*Excerpted records:*
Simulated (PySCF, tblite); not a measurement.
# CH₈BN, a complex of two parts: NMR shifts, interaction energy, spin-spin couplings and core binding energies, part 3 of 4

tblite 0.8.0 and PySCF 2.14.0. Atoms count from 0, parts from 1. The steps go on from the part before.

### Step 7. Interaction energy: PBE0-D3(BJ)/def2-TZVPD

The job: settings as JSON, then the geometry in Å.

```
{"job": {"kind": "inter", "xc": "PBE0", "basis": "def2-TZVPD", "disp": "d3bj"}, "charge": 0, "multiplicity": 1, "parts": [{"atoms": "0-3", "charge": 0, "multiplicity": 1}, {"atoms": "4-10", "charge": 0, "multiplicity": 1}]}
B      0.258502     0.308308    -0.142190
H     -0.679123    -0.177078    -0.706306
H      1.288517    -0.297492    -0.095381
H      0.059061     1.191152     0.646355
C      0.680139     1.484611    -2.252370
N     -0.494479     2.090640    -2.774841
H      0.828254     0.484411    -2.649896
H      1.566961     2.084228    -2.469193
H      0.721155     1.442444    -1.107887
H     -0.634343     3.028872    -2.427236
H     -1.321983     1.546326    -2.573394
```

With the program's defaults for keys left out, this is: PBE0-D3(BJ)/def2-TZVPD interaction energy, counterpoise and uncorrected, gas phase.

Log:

*Brief:*
Start with the first line. Please copy exactly each line of the listing through the one with "With the program's", including it.

*Written response:*
Simulated (PySCF, tblite); not a measurement.
# CH₈BN, a complex of two parts: NMR shifts, interaction energy, spin-spin couplings and core binding energies, part 3 of 4

tblite 0.8.0 and PySCF 2.14.0. Atoms count from 0, parts from 1. The steps go on from the part before.

### Step 7. Interaction energy: PBE0-D3(BJ)/def2-TZVPD

The job: settings as JSON, then the geometry in Å.

```
{"job": {"kind": "inter", "xc": "PBE0", "basis": "def2-TZVPD", "disp": "d3bj"}, "charge": 0, "multiplicity": 1, "parts": [{"atoms": "0-3", "charge": 0, "multiplicity": 1}, {"atoms": "4-10", "charge": 0, "multiplicity": 1}]}
B      0.258502     0.308308    -0.142190
H     -0.679123    -0.177078    -0.706306
H      1.288517    -0.297492    -0.095381
H      0.059061     1.191152     0.646355
C      0.680139     1.484611    -2.252370
N     -0.494479     2.090640    -2.774841
H      0.828254     0.484411    -2.649896
H      1.566961     2.084228    -2.469193
H      0.721155     1.442444    -1.107887
H     -0.634343     3.028872    -2.427236
H     -1.321983     1.546326    -2.573394
```

With the program's defaults for keys left out, this is: PBE0-D3(BJ)/def2-TZVPD interaction energy, counterpoise and uncorrected, gas phase.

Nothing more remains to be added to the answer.